WORK INSTRUCTION
Repeat each entry verbatim.

[Opening DATA UNDER STUDY section]

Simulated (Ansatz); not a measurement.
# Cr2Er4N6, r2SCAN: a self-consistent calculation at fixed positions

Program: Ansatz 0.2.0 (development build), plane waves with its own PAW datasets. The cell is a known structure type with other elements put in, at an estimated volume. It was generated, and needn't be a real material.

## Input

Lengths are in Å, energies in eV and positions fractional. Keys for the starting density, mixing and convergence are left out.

[Closing DATA UNDER STUDY section]

EXERCISE ANSWER
Simulated (Ansatz); not a measurement.
# Cr2Er4N6, r2SCAN: a self-consistent calculation at fixed positions

Program: Ansatz 0.2.0 (development build), plane waves with its own PAW datasets. The cell is a known structure type with other elements put in, at an estimated volume. It was generated, and needn't be a real material.

## Input

Lengths are in Å, energies in eV and positions fractional. Keys for the starting density, mixing and convergence are left out.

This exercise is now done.